WORK REQUEST: Produce an exact copy of the first line of the data below and each line after it, please, up to and including the one with "# F6CdSnO, r2SCAN: a".

DATASET CONTENT:
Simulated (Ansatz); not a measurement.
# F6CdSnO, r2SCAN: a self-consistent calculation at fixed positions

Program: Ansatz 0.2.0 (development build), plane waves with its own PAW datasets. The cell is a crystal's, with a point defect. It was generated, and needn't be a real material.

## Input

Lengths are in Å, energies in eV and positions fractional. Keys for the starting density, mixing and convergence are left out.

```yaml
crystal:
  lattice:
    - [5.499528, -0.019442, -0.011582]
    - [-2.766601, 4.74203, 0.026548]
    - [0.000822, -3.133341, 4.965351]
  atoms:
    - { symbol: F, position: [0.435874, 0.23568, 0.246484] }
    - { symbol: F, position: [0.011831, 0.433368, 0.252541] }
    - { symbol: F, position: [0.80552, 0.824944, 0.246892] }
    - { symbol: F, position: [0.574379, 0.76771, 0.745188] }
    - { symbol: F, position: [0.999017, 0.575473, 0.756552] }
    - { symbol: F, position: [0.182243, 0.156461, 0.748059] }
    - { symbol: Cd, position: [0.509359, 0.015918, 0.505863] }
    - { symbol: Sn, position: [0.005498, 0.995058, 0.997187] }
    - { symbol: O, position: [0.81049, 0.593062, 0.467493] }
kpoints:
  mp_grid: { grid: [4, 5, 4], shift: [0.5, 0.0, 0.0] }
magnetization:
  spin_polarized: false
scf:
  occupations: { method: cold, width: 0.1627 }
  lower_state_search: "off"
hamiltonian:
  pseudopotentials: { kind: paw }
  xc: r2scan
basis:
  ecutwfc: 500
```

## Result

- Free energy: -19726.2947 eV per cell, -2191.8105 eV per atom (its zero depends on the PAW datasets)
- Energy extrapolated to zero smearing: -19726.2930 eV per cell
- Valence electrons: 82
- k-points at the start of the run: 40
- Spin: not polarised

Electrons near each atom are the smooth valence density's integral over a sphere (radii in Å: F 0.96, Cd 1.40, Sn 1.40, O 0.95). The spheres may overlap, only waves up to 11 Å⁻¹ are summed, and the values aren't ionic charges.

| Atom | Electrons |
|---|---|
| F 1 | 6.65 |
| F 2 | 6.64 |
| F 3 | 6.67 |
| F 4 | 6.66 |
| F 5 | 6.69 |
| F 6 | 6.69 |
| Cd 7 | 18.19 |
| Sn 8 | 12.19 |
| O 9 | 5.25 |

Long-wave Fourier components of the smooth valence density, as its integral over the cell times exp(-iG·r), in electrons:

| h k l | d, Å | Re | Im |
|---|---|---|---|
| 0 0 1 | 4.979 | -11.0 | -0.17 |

REPLY:
Simulated (Ansatz); not a measurement.
# F6CdSnO, r2SCAN: a self-consistent calculation at fixed positions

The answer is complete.